BEGIN RECORD EXCERPTS

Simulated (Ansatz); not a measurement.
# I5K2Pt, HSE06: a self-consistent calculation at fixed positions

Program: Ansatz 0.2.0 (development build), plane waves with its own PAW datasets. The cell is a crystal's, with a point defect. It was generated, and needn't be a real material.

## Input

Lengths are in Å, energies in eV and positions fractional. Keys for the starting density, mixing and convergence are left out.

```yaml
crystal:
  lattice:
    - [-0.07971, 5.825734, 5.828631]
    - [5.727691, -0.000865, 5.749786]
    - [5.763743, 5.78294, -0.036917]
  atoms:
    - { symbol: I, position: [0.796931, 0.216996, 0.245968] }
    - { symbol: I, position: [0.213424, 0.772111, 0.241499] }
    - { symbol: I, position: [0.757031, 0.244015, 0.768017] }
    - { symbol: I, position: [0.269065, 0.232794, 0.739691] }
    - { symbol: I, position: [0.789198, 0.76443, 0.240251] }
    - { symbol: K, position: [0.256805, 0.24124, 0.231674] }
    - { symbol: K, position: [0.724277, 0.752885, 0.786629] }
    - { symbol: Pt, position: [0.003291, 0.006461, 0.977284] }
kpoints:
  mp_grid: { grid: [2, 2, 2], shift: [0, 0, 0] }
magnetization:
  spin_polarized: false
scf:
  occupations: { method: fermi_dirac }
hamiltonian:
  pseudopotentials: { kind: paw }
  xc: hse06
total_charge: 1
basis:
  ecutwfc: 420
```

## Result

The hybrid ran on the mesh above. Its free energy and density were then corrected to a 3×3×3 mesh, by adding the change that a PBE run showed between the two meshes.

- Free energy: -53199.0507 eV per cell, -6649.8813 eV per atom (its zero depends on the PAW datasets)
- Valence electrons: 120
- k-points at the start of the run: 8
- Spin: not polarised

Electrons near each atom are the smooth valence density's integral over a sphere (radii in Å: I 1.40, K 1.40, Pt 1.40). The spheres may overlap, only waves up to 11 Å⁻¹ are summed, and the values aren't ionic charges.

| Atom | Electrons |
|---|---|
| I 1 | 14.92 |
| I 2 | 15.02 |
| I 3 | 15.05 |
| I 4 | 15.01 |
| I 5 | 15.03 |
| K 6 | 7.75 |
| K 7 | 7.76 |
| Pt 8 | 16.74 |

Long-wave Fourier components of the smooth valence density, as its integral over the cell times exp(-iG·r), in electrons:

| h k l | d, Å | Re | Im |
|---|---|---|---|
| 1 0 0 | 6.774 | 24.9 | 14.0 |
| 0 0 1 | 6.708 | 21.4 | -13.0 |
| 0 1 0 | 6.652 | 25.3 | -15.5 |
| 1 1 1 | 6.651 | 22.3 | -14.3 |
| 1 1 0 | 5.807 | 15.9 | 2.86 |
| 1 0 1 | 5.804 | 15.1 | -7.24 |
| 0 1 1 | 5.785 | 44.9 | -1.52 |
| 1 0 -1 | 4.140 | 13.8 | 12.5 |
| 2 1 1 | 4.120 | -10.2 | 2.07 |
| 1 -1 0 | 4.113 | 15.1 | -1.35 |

END RECORD EXCERPTS

*ASSIGNED TASK:* Every line from the start of the listing through the line with "- Spin: not polarised" should be reproduced exactly, and no other line.

*EXERCISE RESPONSE:*
Simulated (Ansatz); not a measurement.
# I5K2Pt, HSE06: a self-consistent calculation at fixed positions

Program: Ansatz 0.2.0 (development build), plane waves with its own PAW datasets. The cell is a crystal's, with a point defect. It was generated, and needn't be a real material.

## Input

Lengths are in Å, energies in eV and positions fractional. Keys for the starting density, mixing and convergence are left out.

```yaml
crystal:
  lattice:
    - [-0.07971, 5.825734, 5.828631]
    - [5.727691, -0.000865, 5.749786]
    - [5.763743, 5.78294, -0.036917]
  atoms:
    - { symbol: I, position: [0.796931, 0.216996, 0.245968] }
    - { symbol: I, position: [0.213424, 0.772111, 0.241499] }
    - { symbol: I, position: [0.757031, 0.244015, 0.768017] }
    - { symbol: I, position: [0.269065, 0.232794, 0.739691] }
    - { symbol: I, position: [0.789198, 0.76443, 0.240251] }
    - { symbol: K, position: [0.256805, 0.24124, 0.231674] }
    - { symbol: K, position: [0.724277, 0.752885, 0.786629] }
    - { symbol: Pt, position: [0.003291, 0.006461, 0.977284] }
kpoints:
  mp_grid: { grid: [2, 2, 2], shift: [0, 0, 0] }
magnetization:
  spin_polarized: false
scf:
  occupations: { method: fermi_dirac }
hamiltonian:
  pseudopotentials: { kind: paw }
  xc: hse06
total_charge: 1
basis:
  ecutwfc: 420
```

## Result

The hybrid ran on the mesh above. Its free energy and density were then corrected to a 3×3×3 mesh, by adding the change that a PBE run showed between the two meshes.

- Free energy: -53199.0507 eV per cell, -6649.8813 eV per atom (its zero depends on the PAW datasets)
- Valence electrons: 120
- k-points at the start of the run: 8
- Spin: not polarised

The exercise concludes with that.